=== WORK ITEM ===
All of the records are to be copied out exactly, with nothing left out.

=== DATA FOR ANALYSIS ===
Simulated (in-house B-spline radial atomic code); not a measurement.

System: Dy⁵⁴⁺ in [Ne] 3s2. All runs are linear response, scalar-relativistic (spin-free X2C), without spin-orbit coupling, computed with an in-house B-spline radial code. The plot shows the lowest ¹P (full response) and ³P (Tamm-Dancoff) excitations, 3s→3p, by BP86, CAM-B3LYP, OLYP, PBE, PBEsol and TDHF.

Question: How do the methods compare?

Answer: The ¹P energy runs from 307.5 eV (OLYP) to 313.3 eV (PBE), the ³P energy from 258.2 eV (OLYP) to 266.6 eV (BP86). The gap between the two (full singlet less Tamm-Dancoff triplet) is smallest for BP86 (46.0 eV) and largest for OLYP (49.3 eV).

=== TASK RESPONSE ===
Simulated (in-house B-spline radial atomic code); not a measurement.

System: Dy⁵⁴⁺ in [Ne] 3s2. All runs are linear response, scalar-relativistic (spin-free X2C), without spin-orbit coupling, computed with an in-house B-spline radial code. The plot shows the lowest ¹P (full response) and ³P (Tamm-Dancoff) excitations, 3s→3p, by BP86, CAM-B3LYP, OLYP, PBE, PBEsol and TDHF.

Question: How do the methods compare?

Answer: The ¹P energy runs from 307.5 eV (OLYP) to 313.3 eV (PBE), the ³P energy from 258.2 eV (OLYP) to 266.6 eV (BP86). The gap between the two (full singlet less Tamm-Dancoff triplet) is smallest for BP86 (46.0 eV) and largest for OLYP (49.3 eV).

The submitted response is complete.